[EXTRACTED INFORMATION]

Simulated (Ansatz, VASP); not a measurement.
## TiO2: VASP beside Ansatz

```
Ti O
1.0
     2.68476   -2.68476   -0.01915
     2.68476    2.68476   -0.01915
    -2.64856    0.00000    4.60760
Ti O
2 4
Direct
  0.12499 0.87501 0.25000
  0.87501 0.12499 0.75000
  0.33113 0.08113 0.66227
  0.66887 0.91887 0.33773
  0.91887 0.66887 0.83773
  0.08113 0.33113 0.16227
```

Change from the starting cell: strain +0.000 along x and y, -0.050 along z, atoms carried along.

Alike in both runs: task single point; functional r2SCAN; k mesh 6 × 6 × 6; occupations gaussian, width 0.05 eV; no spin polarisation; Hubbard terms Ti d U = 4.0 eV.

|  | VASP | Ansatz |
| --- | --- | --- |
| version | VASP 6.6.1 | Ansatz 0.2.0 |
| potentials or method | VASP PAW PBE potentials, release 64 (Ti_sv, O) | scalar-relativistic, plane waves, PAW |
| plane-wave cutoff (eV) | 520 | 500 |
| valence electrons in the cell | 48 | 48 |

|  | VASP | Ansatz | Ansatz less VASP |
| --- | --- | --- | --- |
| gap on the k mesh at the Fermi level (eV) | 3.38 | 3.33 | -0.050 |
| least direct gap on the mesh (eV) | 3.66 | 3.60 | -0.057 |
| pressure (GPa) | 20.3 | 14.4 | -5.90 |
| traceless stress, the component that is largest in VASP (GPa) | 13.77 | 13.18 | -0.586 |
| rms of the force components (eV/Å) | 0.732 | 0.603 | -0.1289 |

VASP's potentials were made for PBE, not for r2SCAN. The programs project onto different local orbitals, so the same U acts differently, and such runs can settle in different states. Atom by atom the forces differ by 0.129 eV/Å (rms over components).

[/EXTRACTED INFORMATION]

WORK INSTRUCTION →
From the first line of the material above down to the line with "3.60 | -0.057 |", output each line exactly; include both of those lines and add no others.

PROBLEM SOLUTION →
Simulated (Ansatz, VASP); not a measurement.
## TiO2: VASP beside Ansatz

```
Ti O
1.0
     2.68476   -2.68476   -0.01915
     2.68476    2.68476   -0.01915
    -2.64856    0.00000    4.60760
Ti O
2 4
Direct
  0.12499 0.87501 0.25000
  0.87501 0.12499 0.75000
  0.33113 0.08113 0.66227
  0.66887 0.91887 0.33773
  0.91887 0.66887 0.83773
  0.08113 0.33113 0.16227
```

Change from the starting cell: strain +0.000 along x and y, -0.050 along z, atoms carried along.

Alike in both runs: task single point; functional r2SCAN; k mesh 6 × 6 × 6; occupations gaussian, width 0.05 eV; no spin polarisation; Hubbard terms Ti d U = 4.0 eV.

|  | VASP | Ansatz |
| --- | --- | --- |
| version | VASP 6.6.1 | Ansatz 0.2.0 |
| potentials or method | VASP PAW PBE potentials, release 64 (Ti_sv, O) | scalar-relativistic, plane waves, PAW |
| plane-wave cutoff (eV) | 520 | 500 |
| valence electrons in the cell | 48 | 48 |

|  | VASP | Ansatz | Ansatz less VASP |
| --- | --- | --- | --- |
| gap on the k mesh at the Fermi level (eV) | 3.38 | 3.33 | -0.050 |
| least direct gap on the mesh (eV) | 3.66 | 3.60 | -0.057 |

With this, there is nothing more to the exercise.